• Exercise
Each record must be output exactly and in full.

• Extracted entries
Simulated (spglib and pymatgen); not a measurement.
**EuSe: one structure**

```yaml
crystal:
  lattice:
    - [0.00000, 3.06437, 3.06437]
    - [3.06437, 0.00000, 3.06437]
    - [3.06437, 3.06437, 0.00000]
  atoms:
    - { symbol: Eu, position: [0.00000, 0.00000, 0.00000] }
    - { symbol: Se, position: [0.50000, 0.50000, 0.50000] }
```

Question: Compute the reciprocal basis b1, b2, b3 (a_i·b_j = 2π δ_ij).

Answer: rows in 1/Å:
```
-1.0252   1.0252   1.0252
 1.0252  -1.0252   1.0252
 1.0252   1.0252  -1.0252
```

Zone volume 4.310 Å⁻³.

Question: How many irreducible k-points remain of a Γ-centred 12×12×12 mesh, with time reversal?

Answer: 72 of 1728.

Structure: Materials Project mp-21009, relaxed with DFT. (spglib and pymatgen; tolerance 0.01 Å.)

• Exercise solution
Simulated (spglib and pymatgen); not a measurement.
**EuSe: one structure**

```yaml
crystal:
  lattice:
    - [0.00000, 3.06437, 3.06437]
    - [3.06437, 0.00000, 3.06437]
    - [3.06437, 3.06437, 0.00000]
  atoms:
    - { symbol: Eu, position: [0.00000, 0.00000, 0.00000] }
    - { symbol: Se, position: [0.50000, 0.50000, 0.50000] }
```

Question: Compute the reciprocal basis b1, b2, b3 (a_i·b_j = 2π δ_ij).

Answer: rows in 1/Å:
```
-1.0252   1.0252   1.0252
 1.0252  -1.0252   1.0252
 1.0252   1.0252  -1.0252
```

Zone volume 4.310 Å⁻³.

Question: How many irreducible k-points remain of a Γ-centred 12×12×12 mesh, with time reversal?

Answer: 72 of 1728.

Structure: Materials Project mp-21009, relaxed with DFT. (spglib and pymatgen; tolerance 0.01 Å.)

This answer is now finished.